Each record below must be retyped exactly, with nothing left out.

::::::::::

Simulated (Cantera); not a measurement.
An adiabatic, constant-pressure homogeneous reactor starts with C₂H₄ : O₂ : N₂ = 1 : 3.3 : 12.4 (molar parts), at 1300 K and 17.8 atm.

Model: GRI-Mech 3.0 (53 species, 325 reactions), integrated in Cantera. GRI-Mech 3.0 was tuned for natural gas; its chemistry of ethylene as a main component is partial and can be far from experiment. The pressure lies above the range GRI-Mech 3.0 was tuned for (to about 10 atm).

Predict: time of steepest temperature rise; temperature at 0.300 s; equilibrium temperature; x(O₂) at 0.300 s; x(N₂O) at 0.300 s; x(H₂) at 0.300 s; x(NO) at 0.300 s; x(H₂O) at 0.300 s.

::::::::::

[Reply]
Simulated (Cantera); not a measurement.
An adiabatic, constant-pressure homogeneous reactor starts with C₂H₄ : O₂ : N₂ = 1 : 3.3 : 12.4 (molar parts), at 1300 K and 17.8 atm.

Model: GRI-Mech 3.0 (53 species, 325 reactions), integrated in Cantera. GRI-Mech 3.0 was tuned for natural gas; its chemistry of ethylene as a main component is partial and can be far from experiment. The pressure lies above the range GRI-Mech 3.0 was tuned for (to about 10 atm).

Predict: time of steepest temperature rise; temperature at 0.300 s; equilibrium temperature; x(O₂) at 0.300 s; x(N₂O) at 0.300 s; x(H₂) at 0.300 s; x(NO) at 0.300 s; x(H₂O) at 0.300 s.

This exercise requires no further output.